*** Opening of EXCERPTED DATA ***
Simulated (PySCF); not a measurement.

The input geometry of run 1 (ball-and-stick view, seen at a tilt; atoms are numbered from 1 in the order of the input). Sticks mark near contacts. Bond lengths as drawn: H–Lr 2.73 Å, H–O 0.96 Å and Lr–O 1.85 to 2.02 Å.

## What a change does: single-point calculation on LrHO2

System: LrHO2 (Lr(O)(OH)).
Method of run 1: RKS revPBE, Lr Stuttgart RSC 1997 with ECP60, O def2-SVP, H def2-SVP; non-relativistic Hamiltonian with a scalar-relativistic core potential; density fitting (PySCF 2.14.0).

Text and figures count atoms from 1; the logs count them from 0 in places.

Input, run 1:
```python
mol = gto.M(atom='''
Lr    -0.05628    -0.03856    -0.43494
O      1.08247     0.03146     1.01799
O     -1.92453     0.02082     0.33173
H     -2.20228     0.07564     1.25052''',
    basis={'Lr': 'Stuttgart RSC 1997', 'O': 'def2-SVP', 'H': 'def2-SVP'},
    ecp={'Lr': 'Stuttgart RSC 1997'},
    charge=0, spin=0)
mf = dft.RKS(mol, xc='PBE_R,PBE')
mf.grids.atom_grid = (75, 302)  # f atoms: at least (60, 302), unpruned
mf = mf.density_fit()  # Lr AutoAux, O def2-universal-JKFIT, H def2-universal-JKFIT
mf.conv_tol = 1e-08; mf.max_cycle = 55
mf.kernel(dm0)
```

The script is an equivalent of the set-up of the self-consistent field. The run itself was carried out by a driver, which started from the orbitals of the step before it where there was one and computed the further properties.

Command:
*** Close of EXCERPTED DATA ***

*WORK REQUEST*
Exactly repeat the lines above, from the opening line through the one with "System: LrHO2 (Lr(O)(OH)).", and include nothing else.

*WRITTEN SOLUTION*
Simulated (PySCF); not a measurement.

The input geometry of run 1 (ball-and-stick view, seen at a tilt; atoms are numbered from 1 in the order of the input). Sticks mark near contacts. Bond lengths as drawn: H–Lr 2.73 Å, H–O 0.96 Å and Lr–O 1.85 to 2.02 Å.

## What a change does: single-point calculation on LrHO2

System: LrHO2 (Lr(O)(OH)).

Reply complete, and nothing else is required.